*** Exercise data ***
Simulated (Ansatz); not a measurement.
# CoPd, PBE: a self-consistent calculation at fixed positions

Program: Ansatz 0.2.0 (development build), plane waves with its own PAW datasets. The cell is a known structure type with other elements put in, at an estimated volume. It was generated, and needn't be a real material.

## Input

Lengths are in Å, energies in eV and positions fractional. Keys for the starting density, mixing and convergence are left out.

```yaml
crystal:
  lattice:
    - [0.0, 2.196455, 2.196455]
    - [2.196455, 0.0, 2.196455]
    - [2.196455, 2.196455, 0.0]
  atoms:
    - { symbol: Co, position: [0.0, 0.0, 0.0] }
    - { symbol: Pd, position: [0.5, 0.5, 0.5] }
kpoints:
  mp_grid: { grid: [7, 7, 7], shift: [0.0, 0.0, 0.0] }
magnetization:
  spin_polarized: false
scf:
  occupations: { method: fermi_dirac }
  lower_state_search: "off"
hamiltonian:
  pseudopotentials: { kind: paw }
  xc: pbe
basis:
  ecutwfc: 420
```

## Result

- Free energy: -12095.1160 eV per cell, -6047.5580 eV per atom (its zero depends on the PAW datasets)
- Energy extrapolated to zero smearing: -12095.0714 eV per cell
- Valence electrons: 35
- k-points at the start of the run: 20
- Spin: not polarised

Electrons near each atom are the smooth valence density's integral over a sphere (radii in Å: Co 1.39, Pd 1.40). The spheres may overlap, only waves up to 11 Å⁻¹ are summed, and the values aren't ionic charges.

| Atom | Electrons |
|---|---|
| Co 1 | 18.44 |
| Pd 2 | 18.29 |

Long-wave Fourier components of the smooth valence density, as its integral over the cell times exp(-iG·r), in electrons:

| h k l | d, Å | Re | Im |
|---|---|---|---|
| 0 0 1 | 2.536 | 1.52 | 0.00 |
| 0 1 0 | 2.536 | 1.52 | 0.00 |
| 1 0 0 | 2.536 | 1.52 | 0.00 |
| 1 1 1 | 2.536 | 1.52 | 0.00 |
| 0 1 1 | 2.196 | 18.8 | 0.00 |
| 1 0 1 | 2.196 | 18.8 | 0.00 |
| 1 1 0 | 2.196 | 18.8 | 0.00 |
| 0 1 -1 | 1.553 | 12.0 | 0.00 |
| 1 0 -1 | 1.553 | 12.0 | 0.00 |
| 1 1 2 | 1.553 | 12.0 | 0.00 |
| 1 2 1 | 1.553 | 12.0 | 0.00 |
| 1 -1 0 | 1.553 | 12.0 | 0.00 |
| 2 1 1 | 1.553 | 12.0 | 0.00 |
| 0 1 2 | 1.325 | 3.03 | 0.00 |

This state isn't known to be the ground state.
*** End of Exercise data ***

[Activity]:
From the records above, transcribe exactly the run of lines that opens with the line holding "2 | 18.29 |" and closes with the line holding "3.03 | 0.00 |", both included.

[Exercise answer]:
| Pd 2 | 18.29 |

Long-wave Fourier components of the smooth valence density, as its integral over the cell times exp(-iG·r), in electrons:

| h k l | d, Å | Re | Im |
|---|---|---|---|
| 0 0 1 | 2.536 | 1.52 | 0.00 |
| 0 1 0 | 2.536 | 1.52 | 0.00 |
| 1 0 0 | 2.536 | 1.52 | 0.00 |
| 1 1 1 | 2.536 | 1.52 | 0.00 |
| 0 1 1 | 2.196 | 18.8 | 0.00 |
| 1 0 1 | 2.196 | 18.8 | 0.00 |
| 1 1 0 | 2.196 | 18.8 | 0.00 |
| 0 1 -1 | 1.553 | 12.0 | 0.00 |
| 1 0 -1 | 1.553 | 12.0 | 0.00 |
| 1 1 2 | 1.553 | 12.0 | 0.00 |
| 1 2 1 | 1.553 | 12.0 | 0.00 |
| 1 -1 0 | 1.553 | 12.0 | 0.00 |
| 2 1 1 | 1.553 | 12.0 | 0.00 |
| 0 1 2 | 1.325 | 3.03 | 0.00 |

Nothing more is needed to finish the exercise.